ASSIGNED TASK
Look through the material below and copy exactly the lines from the line with "- equilibrium lattice constant a = 6.707 Å" to the line with "The computed numbers", those two lines included.

DATASET ENTRIES
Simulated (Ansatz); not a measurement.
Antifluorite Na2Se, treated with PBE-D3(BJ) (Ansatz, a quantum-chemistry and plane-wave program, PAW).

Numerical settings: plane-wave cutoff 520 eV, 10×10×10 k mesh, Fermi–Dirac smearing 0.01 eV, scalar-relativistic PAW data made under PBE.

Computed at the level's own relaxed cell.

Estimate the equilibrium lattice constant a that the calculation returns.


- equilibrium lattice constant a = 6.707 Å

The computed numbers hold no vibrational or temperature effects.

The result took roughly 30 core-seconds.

RESULT
- equilibrium lattice constant a = 6.707 Å

The computed numbers hold no vibrational or temperature effects.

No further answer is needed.